DATA EXCERPTS:
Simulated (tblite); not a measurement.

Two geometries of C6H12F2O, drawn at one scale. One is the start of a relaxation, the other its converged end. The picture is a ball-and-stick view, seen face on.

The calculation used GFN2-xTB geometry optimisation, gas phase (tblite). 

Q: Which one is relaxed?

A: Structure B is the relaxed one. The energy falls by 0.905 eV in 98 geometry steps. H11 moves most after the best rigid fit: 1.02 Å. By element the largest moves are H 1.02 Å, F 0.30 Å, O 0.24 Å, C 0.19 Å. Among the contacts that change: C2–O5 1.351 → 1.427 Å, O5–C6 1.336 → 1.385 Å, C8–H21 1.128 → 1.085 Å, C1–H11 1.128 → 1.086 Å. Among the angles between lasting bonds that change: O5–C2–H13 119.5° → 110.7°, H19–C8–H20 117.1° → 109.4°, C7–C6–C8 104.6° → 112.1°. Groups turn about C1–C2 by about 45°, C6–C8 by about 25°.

ASSIGNED TASK:
Copy exactly the opening line of the material, the line bearing "Q: Which one is relaxed?", and every line between them. Include nothing else.

EXERCISE RESULT:
Simulated (tblite); not a measurement.

Two geometries of C6H12F2O, drawn at one scale. One is the start of a relaxation, the other its converged end. The picture is a ball-and-stick view, seen face on.

The calculation used GFN2-xTB geometry optimisation, gas phase (tblite). 

Q: Which one is relaxed?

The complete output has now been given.